========

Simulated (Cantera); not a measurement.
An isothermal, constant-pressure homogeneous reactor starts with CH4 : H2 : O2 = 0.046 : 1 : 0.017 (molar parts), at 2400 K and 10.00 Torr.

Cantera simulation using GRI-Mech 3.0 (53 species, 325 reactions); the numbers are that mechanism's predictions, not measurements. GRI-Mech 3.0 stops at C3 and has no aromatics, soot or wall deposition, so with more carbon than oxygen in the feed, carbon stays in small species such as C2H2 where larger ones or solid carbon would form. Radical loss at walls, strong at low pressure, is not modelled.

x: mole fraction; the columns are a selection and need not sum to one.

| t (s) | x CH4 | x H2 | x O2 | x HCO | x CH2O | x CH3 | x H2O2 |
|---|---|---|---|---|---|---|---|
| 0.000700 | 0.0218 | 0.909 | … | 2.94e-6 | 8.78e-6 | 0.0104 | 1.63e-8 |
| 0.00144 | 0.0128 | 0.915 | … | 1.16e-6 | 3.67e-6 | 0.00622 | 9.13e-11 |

========

> Exercise: Every line of the listing needs to be written out exactly.

> Answer space:
Simulated (Cantera); not a measurement.
An isothermal, constant-pressure homogeneous reactor starts with CH4 : H2 : O2 = 0.046 : 1 : 0.017 (molar parts), at 2400 K and 10.00 Torr.

Cantera simulation using GRI-Mech 3.0 (53 species, 325 reactions); the numbers are that mechanism's predictions, not measurements. GRI-Mech 3.0 stops at C3 and has no aromatics, soot or wall deposition, so with more carbon than oxygen in the feed, carbon stays in small species such as C2H2 where larger ones or solid carbon would form. Radical loss at walls, strong at low pressure, is not modelled.

x: mole fraction; the columns are a selection and need not sum to one.

| t (s) | x CH4 | x H2 | x O2 | x HCO | x CH2O | x CH3 | x H2O2 |
|---|---|---|---|---|---|---|---|
| 0.000700 | 0.0218 | 0.909 | … | 2.94e-6 | 8.78e-6 | 0.0104 | 1.63e-8 |
| 0.00144 | 0.0128 | 0.915 | … | 1.16e-6 | 3.67e-6 | 0.00622 | 9.13e-11 |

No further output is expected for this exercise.